ASSIGNMENT: Your answer must be the listing, given again word for word.

━━━━━ DATASET CONTENT ━━━━━
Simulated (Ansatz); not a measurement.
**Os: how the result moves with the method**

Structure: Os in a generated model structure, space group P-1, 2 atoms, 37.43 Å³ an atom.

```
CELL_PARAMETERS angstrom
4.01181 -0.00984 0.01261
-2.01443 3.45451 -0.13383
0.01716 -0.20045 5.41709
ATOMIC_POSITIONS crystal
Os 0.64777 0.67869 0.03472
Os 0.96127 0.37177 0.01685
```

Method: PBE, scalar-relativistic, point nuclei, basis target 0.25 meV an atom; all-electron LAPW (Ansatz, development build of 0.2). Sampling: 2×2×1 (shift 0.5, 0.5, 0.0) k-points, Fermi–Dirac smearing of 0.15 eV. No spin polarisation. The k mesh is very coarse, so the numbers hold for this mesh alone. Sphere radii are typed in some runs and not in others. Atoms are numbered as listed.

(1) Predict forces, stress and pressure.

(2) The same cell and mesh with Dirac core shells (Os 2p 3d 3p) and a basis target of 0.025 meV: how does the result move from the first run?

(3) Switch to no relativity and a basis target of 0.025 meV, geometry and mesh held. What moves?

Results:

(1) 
━━━━━

PROBLEM SOLUTION:
Simulated (Ansatz); not a measurement.
**Os: how the result moves with the method**

Structure: Os in a generated model structure, space group P-1, 2 atoms, 37.43 Å³ an atom.

```
CELL_PARAMETERS angstrom
4.01181 -0.00984 0.01261
-2.01443 3.45451 -0.13383
0.01716 -0.20045 5.41709
ATOMIC_POSITIONS crystal
Os 0.64777 0.67869 0.03472
Os 0.96127 0.37177 0.01685
```

Method: PBE, scalar-relativistic, point nuclei, basis target 0.25 meV an atom; all-electron LAPW (Ansatz, development build of 0.2). Sampling: 2×2×1 (shift 0.5, 0.5, 0.0) k-points, Fermi–Dirac smearing of 0.15 eV. No spin polarisation. The k mesh is very coarse, so the numbers hold for this mesh alone. Sphere radii are typed in some runs and not in others. Atoms are numbered as listed.

(1) Predict forces, stress and pressure.

(2) The same cell and mesh with Dirac core shells (Os 2p 3d 3p) and a basis target of 0.025 meV: how does the result move from the first run?

(3) Switch to no relativity and a basis target of 0.025 meV, geometry and mesh held. What moves?

Results:

(1) 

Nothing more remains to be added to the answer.